(Beginning of Given data)

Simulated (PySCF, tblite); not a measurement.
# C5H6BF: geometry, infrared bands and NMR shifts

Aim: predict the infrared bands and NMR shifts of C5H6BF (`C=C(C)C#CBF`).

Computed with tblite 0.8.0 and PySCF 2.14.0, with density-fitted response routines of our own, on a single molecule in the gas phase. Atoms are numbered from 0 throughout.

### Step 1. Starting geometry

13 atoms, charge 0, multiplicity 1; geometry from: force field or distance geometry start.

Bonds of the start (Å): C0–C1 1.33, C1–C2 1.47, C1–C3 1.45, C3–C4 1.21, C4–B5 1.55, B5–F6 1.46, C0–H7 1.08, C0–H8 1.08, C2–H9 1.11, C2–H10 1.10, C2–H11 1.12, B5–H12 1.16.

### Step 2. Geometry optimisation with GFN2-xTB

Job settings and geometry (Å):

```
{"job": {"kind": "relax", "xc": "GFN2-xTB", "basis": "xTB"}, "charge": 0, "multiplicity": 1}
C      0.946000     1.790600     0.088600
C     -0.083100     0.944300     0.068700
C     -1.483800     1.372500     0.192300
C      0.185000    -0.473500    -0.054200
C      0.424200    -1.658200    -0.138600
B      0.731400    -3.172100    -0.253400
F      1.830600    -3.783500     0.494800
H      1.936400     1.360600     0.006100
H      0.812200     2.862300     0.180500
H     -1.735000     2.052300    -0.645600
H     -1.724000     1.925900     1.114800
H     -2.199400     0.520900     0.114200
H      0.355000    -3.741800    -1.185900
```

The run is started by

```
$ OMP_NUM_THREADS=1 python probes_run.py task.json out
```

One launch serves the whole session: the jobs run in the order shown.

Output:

(End of Given data)

■ Work item ■
Please reproduce every line shown above, exactly as written.

■ Response ■
Simulated (PySCF, tblite); not a measurement.
# C5H6BF: geometry, infrared bands and NMR shifts

Aim: predict the infrared bands and NMR shifts of C5H6BF (`C=C(C)C#CBF`).

Computed with tblite 0.8.0 and PySCF 2.14.0, with density-fitted response routines of our own, on a single molecule in the gas phase. Atoms are numbered from 0 throughout.

### Step 1. Starting geometry

13 atoms, charge 0, multiplicity 1; geometry from: force field or distance geometry start.

Bonds of the start (Å): C0–C1 1.33, C1–C2 1.47, C1–C3 1.45, C3–C4 1.21, C4–B5 1.55, B5–F6 1.46, C0–H7 1.08, C0–H8 1.08, C2–H9 1.11, C2–H10 1.10, C2–H11 1.12, B5–H12 1.16.

### Step 2. Geometry optimisation with GFN2-xTB

Job settings and geometry (Å):

```
{"job": {"kind": "relax", "xc": "GFN2-xTB", "basis": "xTB"}, "charge": 0, "multiplicity": 1}
C      0.946000     1.790600     0.088600
C     -0.083100     0.944300     0.068700
C     -1.483800     1.372500     0.192300
C      0.185000    -0.473500    -0.054200
C      0.424200    -1.658200    -0.138600
B      0.731400    -3.172100    -0.253400
F      1.830600    -3.783500     0.494800
H      1.936400     1.360600     0.006100
H      0.812200     2.862300     0.180500
H     -1.735000     2.052300    -0.645600
H     -1.724000     1.925900     1.114800
H     -2.199400     0.520900     0.114200
H      0.355000    -3.741800    -1.185900
```

The run is started by

```
$ OMP_NUM_THREADS=1 python probes_run.py task.json out
```

One launch serves the whole session: the jobs run in the order shown.

Output:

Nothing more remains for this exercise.